INFORMATION SHOWN:
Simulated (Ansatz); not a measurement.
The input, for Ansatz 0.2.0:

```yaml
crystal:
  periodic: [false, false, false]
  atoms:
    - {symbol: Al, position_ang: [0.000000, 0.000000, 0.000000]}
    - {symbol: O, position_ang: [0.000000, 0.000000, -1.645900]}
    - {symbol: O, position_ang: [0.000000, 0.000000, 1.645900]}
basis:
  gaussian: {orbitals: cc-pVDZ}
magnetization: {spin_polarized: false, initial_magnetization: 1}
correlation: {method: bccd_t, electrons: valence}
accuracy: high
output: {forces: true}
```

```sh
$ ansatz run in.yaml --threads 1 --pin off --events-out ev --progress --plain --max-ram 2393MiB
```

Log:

WORK REQUEST: Every word of the data above should be given again, exactly as it stands.

REPLY:
Simulated (Ansatz); not a measurement.
The input, for Ansatz 0.2.0:

```yaml
crystal:
  periodic: [false, false, false]
  atoms:
    - {symbol: Al, position_ang: [0.000000, 0.000000, 0.000000]}
    - {symbol: O, position_ang: [0.000000, 0.000000, -1.645900]}
    - {symbol: O, position_ang: [0.000000, 0.000000, 1.645900]}
basis:
  gaussian: {orbitals: cc-pVDZ}
magnetization: {spin_polarized: false, initial_magnetization: 1}
correlation: {method: bccd_t, electrons: valence}
accuracy: high
output: {forces: true}
```

```sh
$ ansatz run in.yaml --threads 1 --pin off --events-out ev --progress --plain --max-ram 2393MiB
```

Log:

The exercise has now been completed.